• _Assignment_
What appears from the first line of the records below through the line containing "on the effect?" must be reproduced verbatim.

• _Dataset content_
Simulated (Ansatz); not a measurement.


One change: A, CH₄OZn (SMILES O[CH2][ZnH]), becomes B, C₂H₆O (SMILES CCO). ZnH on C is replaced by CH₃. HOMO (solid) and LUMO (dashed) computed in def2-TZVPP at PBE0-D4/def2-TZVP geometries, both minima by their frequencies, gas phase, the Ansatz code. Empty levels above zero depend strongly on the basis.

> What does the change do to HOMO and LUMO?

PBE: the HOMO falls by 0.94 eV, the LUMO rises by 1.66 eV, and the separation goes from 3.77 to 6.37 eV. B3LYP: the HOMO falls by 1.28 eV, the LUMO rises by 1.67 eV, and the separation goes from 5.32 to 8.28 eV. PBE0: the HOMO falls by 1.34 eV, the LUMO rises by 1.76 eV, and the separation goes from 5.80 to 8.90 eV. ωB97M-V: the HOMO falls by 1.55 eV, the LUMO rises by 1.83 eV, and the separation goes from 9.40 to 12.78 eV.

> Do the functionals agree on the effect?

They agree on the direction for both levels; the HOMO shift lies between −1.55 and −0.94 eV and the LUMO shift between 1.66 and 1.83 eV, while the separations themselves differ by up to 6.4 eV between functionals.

• _Exercise output_
Simulated (Ansatz); not a measurement.


One change: A, CH₄OZn (SMILES O[CH2][ZnH]), becomes B, C₂H₆O (SMILES CCO). ZnH on C is replaced by CH₃. HOMO (solid) and LUMO (dashed) computed in def2-TZVPP at PBE0-D4/def2-TZVP geometries, both minima by their frequencies, gas phase, the Ansatz code. Empty levels above zero depend strongly on the basis.

> What does the change do to HOMO and LUMO?

PBE: the HOMO falls by 0.94 eV, the LUMO rises by 1.66 eV, and the separation goes from 3.77 to 6.37 eV. B3LYP: the HOMO falls by 1.28 eV, the LUMO rises by 1.67 eV, and the separation goes from 5.32 to 8.28 eV. PBE0: the HOMO falls by 1.34 eV, the LUMO rises by 1.76 eV, and the separation goes from 5.80 to 8.90 eV. ωB97M-V: the HOMO falls by 1.55 eV, the LUMO rises by 1.83 eV, and the separation goes from 9.40 to 12.78 eV.

> Do the functionals agree on the effect?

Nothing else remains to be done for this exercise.